• _WORK ORDER_: I'd like an exact copy of every line from the start of the entries below through the line containing "Closest r2SCANh-D4 (−89.4", please.

▼▼▼

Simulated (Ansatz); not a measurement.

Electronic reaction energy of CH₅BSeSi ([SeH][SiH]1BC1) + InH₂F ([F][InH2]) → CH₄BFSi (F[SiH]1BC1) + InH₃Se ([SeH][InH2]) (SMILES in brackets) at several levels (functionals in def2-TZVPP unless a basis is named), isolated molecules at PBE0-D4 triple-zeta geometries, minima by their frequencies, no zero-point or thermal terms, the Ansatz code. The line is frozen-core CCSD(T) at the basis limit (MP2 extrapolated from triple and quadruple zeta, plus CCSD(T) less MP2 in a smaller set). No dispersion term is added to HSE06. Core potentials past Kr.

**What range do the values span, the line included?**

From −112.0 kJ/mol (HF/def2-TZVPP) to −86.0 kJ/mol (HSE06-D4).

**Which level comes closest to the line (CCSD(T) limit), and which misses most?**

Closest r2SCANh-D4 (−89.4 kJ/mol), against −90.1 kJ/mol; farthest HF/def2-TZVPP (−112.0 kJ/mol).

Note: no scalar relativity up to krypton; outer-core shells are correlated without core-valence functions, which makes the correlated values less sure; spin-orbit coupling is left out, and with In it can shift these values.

▲▲▲

• _WRITTEN ANSWER_:
Simulated (Ansatz); not a measurement.

Electronic reaction energy of CH₅BSeSi ([SeH][SiH]1BC1) + InH₂F ([F][InH2]) → CH₄BFSi (F[SiH]1BC1) + InH₃Se ([SeH][InH2]) (SMILES in brackets) at several levels (functionals in def2-TZVPP unless a basis is named), isolated molecules at PBE0-D4 triple-zeta geometries, minima by their frequencies, no zero-point or thermal terms, the Ansatz code. The line is frozen-core CCSD(T) at the basis limit (MP2 extrapolated from triple and quadruple zeta, plus CCSD(T) less MP2 in a smaller set). No dispersion term is added to HSE06. Core potentials past Kr.

**What range do the values span, the line included?**

From −112.0 kJ/mol (HF/def2-TZVPP) to −86.0 kJ/mol (HSE06-D4).

**Which level comes closest to the line (CCSD(T) limit), and which misses most?**

Closest r2SCANh-D4 (−89.4 kJ/mol), against −90.1 kJ/mol; farthest HF/def2-TZVPP (−112.0 kJ/mol).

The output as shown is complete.